**Source data**
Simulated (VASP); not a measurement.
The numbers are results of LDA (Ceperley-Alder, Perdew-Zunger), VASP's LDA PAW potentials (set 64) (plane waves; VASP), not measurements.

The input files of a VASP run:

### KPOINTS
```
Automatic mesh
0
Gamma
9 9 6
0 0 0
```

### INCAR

**Task item**
In full and without any edits, output the material above.

**Problem solution**
Simulated (VASP); not a measurement.
The numbers are results of LDA (Ceperley-Alder, Perdew-Zunger), VASP's LDA PAW potentials (set 64) (plane waves; VASP), not measurements.

The input files of a VASP run:

### KPOINTS
```
Automatic mesh
0
Gamma
9 9 6
0 0 0
```

### INCAR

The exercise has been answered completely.